→ Work task: Please repeat the listing in its entirety, without any alteration.

---------------
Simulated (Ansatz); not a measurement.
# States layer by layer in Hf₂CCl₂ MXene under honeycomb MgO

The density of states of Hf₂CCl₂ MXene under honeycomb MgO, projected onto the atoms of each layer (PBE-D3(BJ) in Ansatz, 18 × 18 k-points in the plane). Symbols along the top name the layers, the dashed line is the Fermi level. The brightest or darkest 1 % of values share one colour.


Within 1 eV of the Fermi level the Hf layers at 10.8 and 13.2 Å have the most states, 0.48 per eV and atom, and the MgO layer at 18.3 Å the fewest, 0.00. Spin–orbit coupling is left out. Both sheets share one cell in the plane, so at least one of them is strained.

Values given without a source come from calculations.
---------------

→ Result:
Simulated (Ansatz); not a measurement.
# States layer by layer in Hf₂CCl₂ MXene under honeycomb MgO

The density of states of Hf₂CCl₂ MXene under honeycomb MgO, projected onto the atoms of each layer (PBE-D3(BJ) in Ansatz, 18 × 18 k-points in the plane). Symbols along the top name the layers, the dashed line is the Fermi level. The brightest or darkest 1 % of values share one colour.


Within 1 eV of the Fermi level the Hf layers at 10.8 and 13.2 Å have the most states, 0.48 per eV and atom, and the MgO layer at 18.3 Å the fewest, 0.00. Spin–orbit coupling is left out. Both sheets share one cell in the plane, so at least one of them is strained.

Values given without a source come from calculations.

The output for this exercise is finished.